__Assignment__.
Take down each entry exactly as written.

__Records supplied__.
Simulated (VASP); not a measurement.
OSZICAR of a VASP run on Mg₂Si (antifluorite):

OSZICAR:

__Answer area__.
Simulated (VASP); not a measurement.
OSZICAR of a VASP run on Mg₂Si (antifluorite):

OSZICAR:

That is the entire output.